- **Assignment**
Restate the opening lines of the material below word for word, stopping after the line that contains "Computed with DFT".

- **Supplied entries**
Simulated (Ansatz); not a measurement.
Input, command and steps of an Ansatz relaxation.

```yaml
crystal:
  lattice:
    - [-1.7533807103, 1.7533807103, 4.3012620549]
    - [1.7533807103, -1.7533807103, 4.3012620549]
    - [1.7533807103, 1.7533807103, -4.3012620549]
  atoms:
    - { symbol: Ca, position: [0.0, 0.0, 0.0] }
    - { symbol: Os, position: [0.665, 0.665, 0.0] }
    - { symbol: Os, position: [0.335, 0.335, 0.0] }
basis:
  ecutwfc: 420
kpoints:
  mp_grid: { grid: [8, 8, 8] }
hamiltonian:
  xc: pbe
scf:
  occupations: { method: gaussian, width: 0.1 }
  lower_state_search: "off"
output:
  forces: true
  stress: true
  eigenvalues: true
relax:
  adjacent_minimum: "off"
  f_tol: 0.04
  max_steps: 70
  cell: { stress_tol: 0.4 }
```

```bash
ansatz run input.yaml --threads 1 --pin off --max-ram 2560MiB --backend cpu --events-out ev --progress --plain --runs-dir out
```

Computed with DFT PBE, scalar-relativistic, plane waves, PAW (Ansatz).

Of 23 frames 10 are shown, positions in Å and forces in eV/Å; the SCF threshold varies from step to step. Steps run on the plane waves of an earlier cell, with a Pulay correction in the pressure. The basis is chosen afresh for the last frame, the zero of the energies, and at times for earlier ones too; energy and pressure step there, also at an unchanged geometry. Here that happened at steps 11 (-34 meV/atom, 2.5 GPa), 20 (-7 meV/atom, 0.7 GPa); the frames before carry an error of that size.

- **Exercise solution**
Simulated (Ansatz); not a measurement.
Input, command and steps of an Ansatz relaxation.

```yaml
crystal:
  lattice:
    - [-1.7533807103, 1.7533807103, 4.3012620549]
    - [1.7533807103, -1.7533807103, 4.3012620549]
    - [1.7533807103, 1.7533807103, -4.3012620549]
  atoms:
    - { symbol: Ca, position: [0.0, 0.0, 0.0] }
    - { symbol: Os, position: [0.665, 0.665, 0.0] }
    - { symbol: Os, position: [0.335, 0.335, 0.0] }
basis:
  ecutwfc: 420
kpoints:
  mp_grid: { grid: [8, 8, 8] }
hamiltonian:
  xc: pbe
scf:
  occupations: { method: gaussian, width: 0.1 }
  lower_state_search: "off"
output:
  forces: true
  stress: true
  eigenvalues: true
relax:
  adjacent_minimum: "off"
  f_tol: 0.04
  max_steps: 70
  cell: { stress_tol: 0.4 }
```

```bash
ansatz run input.yaml --threads 1 --pin off --max-ram 2560MiB --backend cpu --events-out ev --progress --plain --runs-dir out
```

Computed with DFT PBE, scalar-relativistic, plane waves, PAW (Ansatz).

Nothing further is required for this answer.